**Work item**
From the listing below, copy only the lines running from the line that contains "[Paths, hosts, dates, memory" to the line that contains "[Runs of the", both included.

**Dataset extract**
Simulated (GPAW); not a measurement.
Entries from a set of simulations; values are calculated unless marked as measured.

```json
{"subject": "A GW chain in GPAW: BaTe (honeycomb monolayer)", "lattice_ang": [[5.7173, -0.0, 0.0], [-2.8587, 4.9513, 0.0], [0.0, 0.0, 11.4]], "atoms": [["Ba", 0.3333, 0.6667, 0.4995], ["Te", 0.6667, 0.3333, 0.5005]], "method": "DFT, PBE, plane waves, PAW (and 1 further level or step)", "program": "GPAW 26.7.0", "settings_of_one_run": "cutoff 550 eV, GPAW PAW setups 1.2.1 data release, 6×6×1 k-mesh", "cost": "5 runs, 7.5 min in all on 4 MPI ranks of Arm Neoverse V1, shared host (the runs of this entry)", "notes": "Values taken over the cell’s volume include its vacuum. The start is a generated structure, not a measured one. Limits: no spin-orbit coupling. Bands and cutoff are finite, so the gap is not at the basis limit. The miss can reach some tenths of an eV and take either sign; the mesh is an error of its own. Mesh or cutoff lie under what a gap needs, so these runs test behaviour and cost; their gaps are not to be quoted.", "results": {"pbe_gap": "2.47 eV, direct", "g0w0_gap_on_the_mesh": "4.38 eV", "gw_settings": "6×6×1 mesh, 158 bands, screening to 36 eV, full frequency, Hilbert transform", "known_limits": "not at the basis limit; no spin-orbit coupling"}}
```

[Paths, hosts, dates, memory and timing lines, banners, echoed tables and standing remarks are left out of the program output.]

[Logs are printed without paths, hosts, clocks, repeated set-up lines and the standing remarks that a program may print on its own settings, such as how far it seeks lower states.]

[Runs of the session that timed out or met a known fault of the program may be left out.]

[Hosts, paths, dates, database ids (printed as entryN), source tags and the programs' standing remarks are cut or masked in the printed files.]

**Problem solution**
[Paths, hosts, dates, memory and timing lines, banners, echoed tables and standing remarks are left out of the program output.]

[Logs are printed without paths, hosts, clocks, repeated set-up lines and the standing remarks that a program may print on its own settings, such as how far it seeks lower states.]

[Runs of the session that timed out or met a known fault of the program may be left out.]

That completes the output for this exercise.